- The data -
● ● ● ● ● ● ●

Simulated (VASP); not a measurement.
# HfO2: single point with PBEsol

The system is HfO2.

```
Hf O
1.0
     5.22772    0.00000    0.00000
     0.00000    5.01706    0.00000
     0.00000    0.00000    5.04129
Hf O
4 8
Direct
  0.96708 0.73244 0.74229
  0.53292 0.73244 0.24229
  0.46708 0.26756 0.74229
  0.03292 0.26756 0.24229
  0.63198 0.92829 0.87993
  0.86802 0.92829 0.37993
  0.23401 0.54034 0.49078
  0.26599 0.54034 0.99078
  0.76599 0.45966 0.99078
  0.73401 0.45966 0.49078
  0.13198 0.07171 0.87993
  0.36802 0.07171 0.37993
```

● ● ● ● ● ● ●

Copy every line of the material exactly, keeping all of it.

Simulated (VASP); not a measurement.
# HfO2: single point with PBEsol

The system is HfO2.

```
Hf O
1.0
     5.22772    0.00000    0.00000
     0.00000    5.01706    0.00000
     0.00000    0.00000    5.04129
Hf O
4 8
Direct
  0.96708 0.73244 0.74229
  0.53292 0.73244 0.24229
  0.46708 0.26756 0.74229
  0.03292 0.26756 0.24229
  0.63198 0.92829 0.87993
  0.86802 0.92829 0.37993
  0.23401 0.54034 0.49078
  0.26599 0.54034 0.99078
  0.76599 0.45966 0.99078
  0.73401 0.45966 0.49078
  0.13198 0.07171 0.87993
  0.36802 0.07171 0.37993
```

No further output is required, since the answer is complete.